════════════════

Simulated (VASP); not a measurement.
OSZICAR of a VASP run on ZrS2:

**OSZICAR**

════════════════

• Required action: Reproduce exactly the first line of the listing and every line after it, through the one containing "OSZICAR of a". Nothing else belongs in the output.

• Result:
Simulated (VASP); not a measurement.
OSZICAR of a VASP run on ZrS2:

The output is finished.